━━━
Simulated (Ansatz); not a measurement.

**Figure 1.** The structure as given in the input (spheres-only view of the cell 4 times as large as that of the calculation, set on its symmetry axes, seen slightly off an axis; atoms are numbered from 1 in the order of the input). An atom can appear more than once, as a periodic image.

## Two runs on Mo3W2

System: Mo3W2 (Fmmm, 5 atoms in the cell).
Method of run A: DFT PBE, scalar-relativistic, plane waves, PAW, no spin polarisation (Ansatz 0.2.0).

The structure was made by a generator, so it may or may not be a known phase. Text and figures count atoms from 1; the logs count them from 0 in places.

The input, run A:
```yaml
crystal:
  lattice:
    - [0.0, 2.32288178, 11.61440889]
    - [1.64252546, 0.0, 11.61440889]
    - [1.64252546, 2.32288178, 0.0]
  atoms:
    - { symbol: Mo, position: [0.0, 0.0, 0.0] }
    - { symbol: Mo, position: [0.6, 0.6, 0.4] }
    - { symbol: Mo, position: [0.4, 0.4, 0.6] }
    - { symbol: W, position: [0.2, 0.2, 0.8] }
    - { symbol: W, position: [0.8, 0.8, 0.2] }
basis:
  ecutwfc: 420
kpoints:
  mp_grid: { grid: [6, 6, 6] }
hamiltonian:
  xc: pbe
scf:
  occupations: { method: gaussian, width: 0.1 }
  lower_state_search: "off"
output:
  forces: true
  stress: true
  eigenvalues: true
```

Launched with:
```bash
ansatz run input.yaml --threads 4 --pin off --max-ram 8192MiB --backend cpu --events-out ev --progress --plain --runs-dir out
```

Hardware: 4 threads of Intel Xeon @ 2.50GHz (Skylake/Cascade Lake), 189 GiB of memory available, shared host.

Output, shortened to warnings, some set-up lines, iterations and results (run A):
━━━

_Work item_
Please print the lines from the start of the records up to and including the line with "Hardware: 4 threads", copying each one exactly and leaving out the rest.

_Exercise solution_
Simulated (Ansatz); not a measurement.

**Figure 1.** The structure as given in the input (spheres-only view of the cell 4 times as large as that of the calculation, set on its symmetry axes, seen slightly off an axis; atoms are numbered from 1 in the order of the input). An atom can appear more than once, as a periodic image.

## Two runs on Mo3W2

System: Mo3W2 (Fmmm, 5 atoms in the cell).
Method of run A: DFT PBE, scalar-relativistic, plane waves, PAW, no spin polarisation (Ansatz 0.2.0).

The structure was made by a generator, so it may or may not be a known phase. Text and figures count atoms from 1; the logs count them from 0 in places.

The input, run A:
```yaml
crystal:
  lattice:
    - [0.0, 2.32288178, 11.61440889]
    - [1.64252546, 0.0, 11.61440889]
    - [1.64252546, 2.32288178, 0.0]
  atoms:
    - { symbol: Mo, position: [0.0, 0.0, 0.0] }
    - { symbol: Mo, position: [0.6, 0.6, 0.4] }
    - { symbol: Mo, position: [0.4, 0.4, 0.6] }
    - { symbol: W, position: [0.2, 0.2, 0.8] }
    - { symbol: W, position: [0.8, 0.8, 0.2] }
basis:
  ecutwfc: 420
kpoints:
  mp_grid: { grid: [6, 6, 6] }
hamiltonian:
  xc: pbe
scf:
  occupations: { method: gaussian, width: 0.1 }
  lower_state_search: "off"
output:
  forces: true
  stress: true
  eigenvalues: true
```

Launched with:
```bash
ansatz run input.yaml --threads 4 --pin off --max-ram 8192MiB --backend cpu --events-out ev --progress --plain --runs-dir out
```

Hardware: 4 threads of Intel Xeon @ 2.50GHz (Skylake/Cascade Lake), 189 GiB of memory available, shared host.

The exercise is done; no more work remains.